-- Opening Marker --

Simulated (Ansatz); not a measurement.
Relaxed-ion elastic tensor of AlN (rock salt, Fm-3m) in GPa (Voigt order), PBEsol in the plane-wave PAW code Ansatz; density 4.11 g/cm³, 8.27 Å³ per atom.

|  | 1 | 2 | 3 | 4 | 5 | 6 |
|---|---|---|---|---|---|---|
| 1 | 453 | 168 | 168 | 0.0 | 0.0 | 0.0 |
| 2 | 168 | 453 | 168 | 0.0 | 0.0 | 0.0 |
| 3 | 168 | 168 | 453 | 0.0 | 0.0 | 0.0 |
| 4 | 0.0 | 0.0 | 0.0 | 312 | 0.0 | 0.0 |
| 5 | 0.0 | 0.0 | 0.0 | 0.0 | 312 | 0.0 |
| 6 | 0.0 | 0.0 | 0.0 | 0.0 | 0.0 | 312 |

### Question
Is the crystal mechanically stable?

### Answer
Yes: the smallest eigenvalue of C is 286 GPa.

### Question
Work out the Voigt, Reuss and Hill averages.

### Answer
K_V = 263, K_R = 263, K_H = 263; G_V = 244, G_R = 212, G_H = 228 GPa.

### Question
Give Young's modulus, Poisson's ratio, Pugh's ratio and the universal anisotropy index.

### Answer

-- Closing Marker --

→ Work order: Set down the lines of the listing word for word, from its first line through the line containing "312 | 0.0 | 0.0 |". Both of those lines belong in the answer, and no others do.

→ Written solution:
Simulated (Ansatz); not a measurement.
Relaxed-ion elastic tensor of AlN (rock salt, Fm-3m) in GPa (Voigt order), PBEsol in the plane-wave PAW code Ansatz; density 4.11 g/cm³, 8.27 Å³ per atom.

|  | 1 | 2 | 3 | 4 | 5 | 6 |
|---|---|---|---|---|---|---|
| 1 | 453 | 168 | 168 | 0.0 | 0.0 | 0.0 |
| 2 | 168 | 453 | 168 | 0.0 | 0.0 | 0.0 |
| 3 | 168 | 168 | 453 | 0.0 | 0.0 | 0.0 |
| 4 | 0.0 | 0.0 | 0.0 | 312 | 0.0 | 0.0 |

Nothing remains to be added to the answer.